━━━━━ STORED DATA ━━━━━

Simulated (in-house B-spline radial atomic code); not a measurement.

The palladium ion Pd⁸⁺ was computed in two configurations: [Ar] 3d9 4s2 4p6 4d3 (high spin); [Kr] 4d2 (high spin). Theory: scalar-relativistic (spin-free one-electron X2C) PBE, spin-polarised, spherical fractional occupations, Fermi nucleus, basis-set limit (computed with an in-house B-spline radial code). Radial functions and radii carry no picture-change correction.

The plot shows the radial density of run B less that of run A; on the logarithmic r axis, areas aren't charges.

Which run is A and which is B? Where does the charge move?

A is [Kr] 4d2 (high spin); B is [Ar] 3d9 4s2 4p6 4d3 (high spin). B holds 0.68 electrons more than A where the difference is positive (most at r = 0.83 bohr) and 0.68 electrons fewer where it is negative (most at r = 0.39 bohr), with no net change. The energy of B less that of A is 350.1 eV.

━━━━━

WORK TASK: From the records above, transcribe without alteration every line from the one with "The palladium ion" to the one with "Which run is", inclusive.

WRITTEN SOLUTION:
The palladium ion Pd⁸⁺ was computed in two configurations: [Ar] 3d9 4s2 4p6 4d3 (high spin); [Kr] 4d2 (high spin). Theory: scalar-relativistic (spin-free one-electron X2C) PBE, spin-polarised, spherical fractional occupations, Fermi nucleus, basis-set limit (computed with an in-house B-spline radial code). Radial functions and radii carry no picture-change correction.

The plot shows the radial density of run B less that of run A; on the logarithmic r axis, areas aren't charges.

Which run is A and which is B? Where does the charge move?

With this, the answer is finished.